EXTRACTED INFORMATION >>
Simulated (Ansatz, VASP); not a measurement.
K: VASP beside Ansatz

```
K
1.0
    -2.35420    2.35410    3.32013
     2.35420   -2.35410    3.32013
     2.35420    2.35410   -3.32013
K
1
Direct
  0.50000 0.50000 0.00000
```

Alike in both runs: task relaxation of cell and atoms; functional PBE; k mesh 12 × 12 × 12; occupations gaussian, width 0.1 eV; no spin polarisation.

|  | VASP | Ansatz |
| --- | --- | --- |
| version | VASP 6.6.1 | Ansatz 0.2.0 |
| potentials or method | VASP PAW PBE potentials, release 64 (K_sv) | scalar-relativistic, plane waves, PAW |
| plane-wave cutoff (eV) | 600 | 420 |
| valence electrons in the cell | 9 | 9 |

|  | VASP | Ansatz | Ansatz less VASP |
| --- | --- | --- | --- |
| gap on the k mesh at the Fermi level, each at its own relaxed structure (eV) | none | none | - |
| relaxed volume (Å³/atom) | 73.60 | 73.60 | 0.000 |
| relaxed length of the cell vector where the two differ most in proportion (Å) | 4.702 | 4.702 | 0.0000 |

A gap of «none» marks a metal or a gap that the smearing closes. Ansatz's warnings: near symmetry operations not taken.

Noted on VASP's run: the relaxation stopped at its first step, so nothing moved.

ACTIVITY >>
Look back at the data above. Transcribe exactly the lines starting at the line that contains "Ansatz 0.2.0 |" and ending at the line that contains "operations not taken.".

YOUR SOLUTION >>
| version | VASP 6.6.1 | Ansatz 0.2.0 |
| potentials or method | VASP PAW PBE potentials, release 64 (K_sv) | scalar-relativistic, plane waves, PAW |
| plane-wave cutoff (eV) | 600 | 420 |
| valence electrons in the cell | 9 | 9 |

|  | VASP | Ansatz | Ansatz less VASP |
| --- | --- | --- | --- |
| gap on the k mesh at the Fermi level, each at its own relaxed structure (eV) | none | none | - |
| relaxed volume (Å³/atom) | 73.60 | 73.60 | 0.000 |
| relaxed length of the cell vector where the two differ most in proportion (Å) | 4.702 | 4.702 | 0.0000 |

A gap of «none» marks a metal or a gap that the smearing closes. Ansatz's warnings: near symmetry operations not taken.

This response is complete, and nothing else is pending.